§ **Assigned task**: In the listing below, locate the line containing "# Phonon branches" and the line containing "is 8.11 THz.". Output both of them and every line between, exactly as written, and nothing more.

§ **Dataset entries**:
--*--

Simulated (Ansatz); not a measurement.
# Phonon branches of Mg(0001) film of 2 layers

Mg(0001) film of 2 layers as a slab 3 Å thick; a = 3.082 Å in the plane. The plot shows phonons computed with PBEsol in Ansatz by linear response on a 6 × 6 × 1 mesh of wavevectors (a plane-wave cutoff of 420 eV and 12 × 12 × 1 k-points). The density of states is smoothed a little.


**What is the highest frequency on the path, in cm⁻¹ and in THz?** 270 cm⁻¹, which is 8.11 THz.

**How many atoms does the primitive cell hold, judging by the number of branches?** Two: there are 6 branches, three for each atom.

--*--

§ **Exercise response**:
# Phonon branches of Mg(0001) film of 2 layers

Mg(0001) film of 2 layers as a slab 3 Å thick; a = 3.082 Å in the plane. The plot shows phonons computed with PBEsol in Ansatz by linear response on a 6 × 6 × 1 mesh of wavevectors (a plane-wave cutoff of 420 eV and 12 × 12 × 1 k-points). The density of states is smoothed a little.


**What is the highest frequency on the path, in cm⁻¹ and in THz?** 270 cm⁻¹, which is 8.11 THz.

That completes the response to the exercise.